→ **WORK ORDER**:
Please output, without any change, the lines of the material below from the very first through the one with "Density of states, beside".

→ **GIVEN DATA**:
________

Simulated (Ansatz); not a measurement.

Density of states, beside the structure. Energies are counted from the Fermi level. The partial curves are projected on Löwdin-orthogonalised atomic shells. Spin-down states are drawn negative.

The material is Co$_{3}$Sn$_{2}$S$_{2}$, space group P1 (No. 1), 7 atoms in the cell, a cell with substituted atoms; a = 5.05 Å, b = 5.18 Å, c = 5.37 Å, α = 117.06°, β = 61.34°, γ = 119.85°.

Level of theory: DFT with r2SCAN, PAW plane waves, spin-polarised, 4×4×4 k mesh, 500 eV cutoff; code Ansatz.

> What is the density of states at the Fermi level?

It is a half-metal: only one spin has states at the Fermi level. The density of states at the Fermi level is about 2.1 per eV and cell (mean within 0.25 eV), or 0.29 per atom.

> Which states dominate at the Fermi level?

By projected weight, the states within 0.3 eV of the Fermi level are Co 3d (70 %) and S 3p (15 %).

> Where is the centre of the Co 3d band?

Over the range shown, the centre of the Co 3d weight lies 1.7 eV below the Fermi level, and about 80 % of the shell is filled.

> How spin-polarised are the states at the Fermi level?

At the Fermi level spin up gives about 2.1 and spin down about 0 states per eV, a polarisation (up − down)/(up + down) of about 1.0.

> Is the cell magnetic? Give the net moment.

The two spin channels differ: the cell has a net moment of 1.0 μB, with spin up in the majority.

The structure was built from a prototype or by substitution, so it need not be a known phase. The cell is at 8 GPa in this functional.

________

→ **RESPONSE AREA**:
Simulated (Ansatz); not a measurement.

Density of states, beside the structure. Energies are counted from the Fermi level. The partial curves are projected on Löwdin-orthogonalised atomic shells. Spin-down states are drawn negative.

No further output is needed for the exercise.